## Brief
Every line of the listing must be repeated in the answer without alteration.

◆ ◆ ◆ ◆

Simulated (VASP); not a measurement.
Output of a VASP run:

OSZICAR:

◆ ◆ ◆ ◆

## Response area
Simulated (VASP); not a measurement.
Output of a VASP run:

OSZICAR:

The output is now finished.